The data:
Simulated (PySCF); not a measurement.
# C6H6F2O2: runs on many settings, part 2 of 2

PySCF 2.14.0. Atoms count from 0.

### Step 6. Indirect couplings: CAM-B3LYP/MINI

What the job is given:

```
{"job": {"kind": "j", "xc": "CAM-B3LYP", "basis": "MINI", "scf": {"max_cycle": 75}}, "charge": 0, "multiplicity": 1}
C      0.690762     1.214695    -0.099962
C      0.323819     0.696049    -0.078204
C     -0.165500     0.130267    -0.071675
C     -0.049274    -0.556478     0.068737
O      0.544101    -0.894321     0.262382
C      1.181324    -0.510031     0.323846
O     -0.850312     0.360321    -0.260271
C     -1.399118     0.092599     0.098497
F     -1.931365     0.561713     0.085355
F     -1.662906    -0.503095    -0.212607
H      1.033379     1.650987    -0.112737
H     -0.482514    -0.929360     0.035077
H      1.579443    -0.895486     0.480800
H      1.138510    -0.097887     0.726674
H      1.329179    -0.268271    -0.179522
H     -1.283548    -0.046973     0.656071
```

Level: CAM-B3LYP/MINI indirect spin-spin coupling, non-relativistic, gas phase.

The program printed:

Exercise: In this exercise, copy only the lines from the opening line of the material through the line where "Level: CAM-B3LYP/MINI indirect" appears.

Expected answer:
Simulated (PySCF); not a measurement.
# C6H6F2O2: runs on many settings, part 2 of 2

PySCF 2.14.0. Atoms count from 0.

### Step 6. Indirect couplings: CAM-B3LYP/MINI

What the job is given:

```
{"job": {"kind": "j", "xc": "CAM-B3LYP", "basis": "MINI", "scf": {"max_cycle": 75}}, "charge": 0, "multiplicity": 1}
C      0.690762     1.214695    -0.099962
C      0.323819     0.696049    -0.078204
C     -0.165500     0.130267    -0.071675
C     -0.049274    -0.556478     0.068737
O      0.544101    -0.894321     0.262382
C      1.181324    -0.510031     0.323846
O     -0.850312     0.360321    -0.260271
C     -1.399118     0.092599     0.098497
F     -1.931365     0.561713     0.085355
F     -1.662906    -0.503095    -0.212607
H      1.033379     1.650987    -0.112737
H     -0.482514    -0.929360     0.035077
H      1.579443    -0.895486     0.480800
H      1.138510    -0.097887     0.726674
H      1.329179    -0.268271    -0.179522
H     -1.283548    -0.046973     0.656071
```

Level: CAM-B3LYP/MINI indirect spin-spin coupling, non-relativistic, gas phase.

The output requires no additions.